* [Material shown]
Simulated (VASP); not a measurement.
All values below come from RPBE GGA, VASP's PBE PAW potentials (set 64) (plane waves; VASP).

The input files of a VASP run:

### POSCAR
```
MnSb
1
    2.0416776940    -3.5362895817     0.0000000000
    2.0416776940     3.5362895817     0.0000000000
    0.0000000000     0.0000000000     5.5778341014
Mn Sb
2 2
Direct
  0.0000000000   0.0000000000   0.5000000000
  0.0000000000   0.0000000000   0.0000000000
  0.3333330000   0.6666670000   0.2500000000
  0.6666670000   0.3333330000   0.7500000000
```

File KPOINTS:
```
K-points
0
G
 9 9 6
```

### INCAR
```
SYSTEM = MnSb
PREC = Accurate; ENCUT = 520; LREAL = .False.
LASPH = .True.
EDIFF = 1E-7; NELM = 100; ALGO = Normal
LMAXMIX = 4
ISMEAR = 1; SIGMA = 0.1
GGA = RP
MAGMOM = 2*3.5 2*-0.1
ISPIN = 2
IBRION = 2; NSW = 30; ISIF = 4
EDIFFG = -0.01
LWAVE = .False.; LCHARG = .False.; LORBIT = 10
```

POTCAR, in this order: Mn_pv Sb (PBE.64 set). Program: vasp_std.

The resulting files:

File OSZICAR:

* [Work task]
Set down the whole listing once more, precisely as written.

* [Answer space]
Simulated (VASP); not a measurement.
All values below come from RPBE GGA, VASP's PBE PAW potentials (set 64) (plane waves; VASP).

The input files of a VASP run:

### POSCAR
```
MnSb
1
    2.0416776940    -3.5362895817     0.0000000000
    2.0416776940     3.5362895817     0.0000000000
    0.0000000000     0.0000000000     5.5778341014
Mn Sb
2 2
Direct
  0.0000000000   0.0000000000   0.5000000000
  0.0000000000   0.0000000000   0.0000000000
  0.3333330000   0.6666670000   0.2500000000
  0.6666670000   0.3333330000   0.7500000000
```

File KPOINTS:
```
K-points
0
G
 9 9 6
```

### INCAR
```
SYSTEM = MnSb
PREC = Accurate; ENCUT = 520; LREAL = .False.
LASPH = .True.
EDIFF = 1E-7; NELM = 100; ALGO = Normal
LMAXMIX = 4
ISMEAR = 1; SIGMA = 0.1
GGA = RP
MAGMOM = 2*3.5 2*-0.1
ISPIN = 2
IBRION = 2; NSW = 30; ISIF = 4
EDIFFG = -0.01
LWAVE = .False.; LCHARG = .False.; LORBIT = 10
```

POTCAR, in this order: Mn_pv Sb (PBE.64 set). Program: vasp_std.

The resulting files:

File OSZICAR:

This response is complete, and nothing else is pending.